● Work task
A stretch of the entries below is to be set down exactly, running from the line with "width 0.05 eV |" through the line with "the relaxation end?", both included, and no other line.

● Provided records
<<<<

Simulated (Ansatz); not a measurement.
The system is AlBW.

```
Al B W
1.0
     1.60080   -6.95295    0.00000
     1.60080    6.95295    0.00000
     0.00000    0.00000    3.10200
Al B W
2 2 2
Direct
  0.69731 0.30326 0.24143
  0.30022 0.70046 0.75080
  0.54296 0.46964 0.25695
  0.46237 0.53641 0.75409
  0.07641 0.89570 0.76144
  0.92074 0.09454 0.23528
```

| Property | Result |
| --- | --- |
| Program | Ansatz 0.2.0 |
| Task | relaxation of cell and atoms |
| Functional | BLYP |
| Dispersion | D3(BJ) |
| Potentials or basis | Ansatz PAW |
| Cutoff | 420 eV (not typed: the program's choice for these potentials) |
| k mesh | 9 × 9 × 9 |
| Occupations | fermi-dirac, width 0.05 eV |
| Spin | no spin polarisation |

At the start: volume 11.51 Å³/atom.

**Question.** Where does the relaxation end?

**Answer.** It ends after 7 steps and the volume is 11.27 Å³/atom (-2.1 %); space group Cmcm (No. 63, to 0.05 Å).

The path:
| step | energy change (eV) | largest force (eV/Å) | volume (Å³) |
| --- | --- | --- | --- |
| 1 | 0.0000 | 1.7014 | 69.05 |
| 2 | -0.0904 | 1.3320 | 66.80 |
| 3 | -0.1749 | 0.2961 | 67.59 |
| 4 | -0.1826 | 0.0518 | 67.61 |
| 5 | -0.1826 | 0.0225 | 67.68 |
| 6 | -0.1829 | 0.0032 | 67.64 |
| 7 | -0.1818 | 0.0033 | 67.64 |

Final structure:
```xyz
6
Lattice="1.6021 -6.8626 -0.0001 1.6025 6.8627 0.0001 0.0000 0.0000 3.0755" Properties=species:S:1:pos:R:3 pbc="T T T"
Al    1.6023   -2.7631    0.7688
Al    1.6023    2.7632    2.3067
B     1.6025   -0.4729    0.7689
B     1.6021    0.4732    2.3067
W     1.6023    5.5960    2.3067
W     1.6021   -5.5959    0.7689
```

>>>>

● Written solution
| Occupations | fermi-dirac, width 0.05 eV |
| Spin | no spin polarisation |

At the start: volume 11.51 Å³/atom.

**Question.** Where does the relaxation end?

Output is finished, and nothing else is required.